* _ACTION ITEM_: Repeat all of the records verbatim.

(LISTED RECORDS Opens)

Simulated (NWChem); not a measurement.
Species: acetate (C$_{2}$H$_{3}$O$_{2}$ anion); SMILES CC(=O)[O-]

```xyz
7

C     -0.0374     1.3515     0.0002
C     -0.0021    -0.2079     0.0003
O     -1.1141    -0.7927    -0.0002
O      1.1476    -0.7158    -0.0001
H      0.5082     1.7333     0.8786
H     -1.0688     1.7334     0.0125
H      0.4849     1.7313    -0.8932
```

(LISTED RECORDS Closes)

* _YOUR SOLUTION_:
Simulated (NWChem); not a measurement.
Species: acetate (C$_{2}$H$_{3}$O$_{2}$ anion); SMILES CC(=O)[O-]

```xyz
7

C     -0.0374     1.3515     0.0002
C     -0.0021    -0.2079     0.0003
O     -1.1141    -0.7927    -0.0002
O      1.1476    -0.7158    -0.0001
H      0.5082     1.7333     0.8786
H     -1.0688     1.7334     0.0125
H      0.4849     1.7313    -0.8932
```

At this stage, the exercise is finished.